=== Data extract ===
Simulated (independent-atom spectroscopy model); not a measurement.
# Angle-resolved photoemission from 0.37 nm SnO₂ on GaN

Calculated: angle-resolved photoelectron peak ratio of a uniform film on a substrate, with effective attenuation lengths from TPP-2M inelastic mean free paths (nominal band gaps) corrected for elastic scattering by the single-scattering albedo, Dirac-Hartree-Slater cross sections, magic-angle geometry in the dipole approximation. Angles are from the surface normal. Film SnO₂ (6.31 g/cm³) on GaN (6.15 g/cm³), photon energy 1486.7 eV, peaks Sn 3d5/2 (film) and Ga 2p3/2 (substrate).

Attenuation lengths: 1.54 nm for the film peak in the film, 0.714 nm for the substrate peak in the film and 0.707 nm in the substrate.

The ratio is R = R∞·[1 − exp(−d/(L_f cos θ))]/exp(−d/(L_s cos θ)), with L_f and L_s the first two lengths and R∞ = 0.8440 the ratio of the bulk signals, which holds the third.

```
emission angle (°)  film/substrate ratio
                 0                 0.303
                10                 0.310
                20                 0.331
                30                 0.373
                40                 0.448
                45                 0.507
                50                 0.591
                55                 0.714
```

=== Activity ===
Exactly as they appear, copy the lines of the listing above from the first through the one that contains "# Angle-resolved photoemission", and nothing more.

=== Response area ===
Simulated (independent-atom spectroscopy model); not a measurement.
# Angle-resolved photoemission from 0.37 nm SnO₂ on GaN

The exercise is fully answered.